• Action item
Write down, unchanged, the entries from the first line through the line holding "Q: What gap". Include no other line.

------ Supplied records

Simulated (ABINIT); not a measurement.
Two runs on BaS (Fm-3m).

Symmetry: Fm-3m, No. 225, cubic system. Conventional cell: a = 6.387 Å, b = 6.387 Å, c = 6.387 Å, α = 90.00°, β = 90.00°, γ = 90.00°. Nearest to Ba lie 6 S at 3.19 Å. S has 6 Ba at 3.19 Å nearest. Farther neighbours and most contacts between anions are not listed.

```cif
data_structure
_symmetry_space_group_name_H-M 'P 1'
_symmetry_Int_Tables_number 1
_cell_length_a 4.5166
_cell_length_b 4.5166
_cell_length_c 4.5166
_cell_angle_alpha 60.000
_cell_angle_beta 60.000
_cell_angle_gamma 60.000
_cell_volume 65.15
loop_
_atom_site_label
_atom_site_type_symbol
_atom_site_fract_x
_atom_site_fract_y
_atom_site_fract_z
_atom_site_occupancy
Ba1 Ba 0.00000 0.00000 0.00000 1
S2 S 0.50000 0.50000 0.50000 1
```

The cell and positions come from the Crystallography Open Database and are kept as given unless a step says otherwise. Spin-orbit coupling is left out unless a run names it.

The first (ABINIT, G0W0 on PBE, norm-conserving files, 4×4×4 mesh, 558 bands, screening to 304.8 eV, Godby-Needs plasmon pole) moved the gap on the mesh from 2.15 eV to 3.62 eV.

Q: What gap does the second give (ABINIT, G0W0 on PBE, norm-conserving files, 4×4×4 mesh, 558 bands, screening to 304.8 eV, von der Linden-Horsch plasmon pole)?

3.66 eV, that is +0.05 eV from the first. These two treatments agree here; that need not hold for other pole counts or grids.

------------

• Exercise result
Simulated (ABINIT); not a measurement.
Two runs on BaS (Fm-3m).

Symmetry: Fm-3m, No. 225, cubic system. Conventional cell: a = 6.387 Å, b = 6.387 Å, c = 6.387 Å, α = 90.00°, β = 90.00°, γ = 90.00°. Nearest to Ba lie 6 S at 3.19 Å. S has 6 Ba at 3.19 Å nearest. Farther neighbours and most contacts between anions are not listed.

```cif
data_structure
_symmetry_space_group_name_H-M 'P 1'
_symmetry_Int_Tables_number 1
_cell_length_a 4.5166
_cell_length_b 4.5166
_cell_length_c 4.5166
_cell_angle_alpha 60.000
_cell_angle_beta 60.000
_cell_angle_gamma 60.000
_cell_volume 65.15
loop_
_atom_site_label
_atom_site_type_symbol
_atom_site_fract_x
_atom_site_fract_y
_atom_site_fract_z
_atom_site_occupancy
Ba1 Ba 0.00000 0.00000 0.00000 1
S2 S 0.50000 0.50000 0.50000 1
```

The cell and positions come from the Crystallography Open Database and are kept as given unless a step says otherwise. Spin-orbit coupling is left out unless a run names it.

The first (ABINIT, G0W0 on PBE, norm-conserving files, 4×4×4 mesh, 558 bands, screening to 304.8 eV, Godby-Needs plasmon pole) moved the gap on the mesh from 2.15 eV to 3.62 eV.

Q: What gap does the second give (ABINIT, G0W0 on PBE, norm-conserving files, 4×4×4 mesh, 558 bands, screening to 304.8 eV, von der Linden-Horsch plasmon pole)?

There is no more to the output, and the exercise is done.